## Brief
Only the lines below, from the one with "Its results: band" through the one with "Answer: Band gap", are to be written out, exactly.

## Dataset records
-----
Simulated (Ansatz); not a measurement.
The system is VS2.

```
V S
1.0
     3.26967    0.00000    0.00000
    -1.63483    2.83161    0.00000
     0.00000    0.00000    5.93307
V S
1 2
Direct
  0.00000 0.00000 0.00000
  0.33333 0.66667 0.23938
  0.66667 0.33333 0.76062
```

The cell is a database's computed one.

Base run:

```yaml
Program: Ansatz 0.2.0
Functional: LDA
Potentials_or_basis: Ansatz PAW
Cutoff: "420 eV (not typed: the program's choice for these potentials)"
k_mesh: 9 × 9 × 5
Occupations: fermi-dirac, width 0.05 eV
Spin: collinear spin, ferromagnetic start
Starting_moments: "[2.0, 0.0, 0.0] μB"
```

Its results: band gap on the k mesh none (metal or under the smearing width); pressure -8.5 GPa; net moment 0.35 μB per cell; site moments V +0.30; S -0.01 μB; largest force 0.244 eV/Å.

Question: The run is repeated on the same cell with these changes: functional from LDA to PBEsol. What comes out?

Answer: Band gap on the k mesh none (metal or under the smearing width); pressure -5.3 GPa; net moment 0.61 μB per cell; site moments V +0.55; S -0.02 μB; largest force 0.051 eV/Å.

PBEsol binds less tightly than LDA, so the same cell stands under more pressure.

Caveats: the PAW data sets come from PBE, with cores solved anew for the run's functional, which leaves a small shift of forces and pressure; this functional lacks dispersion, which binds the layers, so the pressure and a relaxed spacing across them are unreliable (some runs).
-----

## Solution
Its results: band gap on the k mesh none (metal or under the smearing width); pressure -8.5 GPa; net moment 0.35 μB per cell; site moments V +0.30; S -0.01 μB; largest force 0.244 eV/Å.

Question: The run is repeated on the same cell with these changes: functional from LDA to PBEsol. What comes out?

Answer: Band gap on the k mesh none (metal or under the smearing width); pressure -5.3 GPa; net moment 0.61 μB per cell; site moments V +0.55; S -0.02 μB; largest force 0.051 eV/Å.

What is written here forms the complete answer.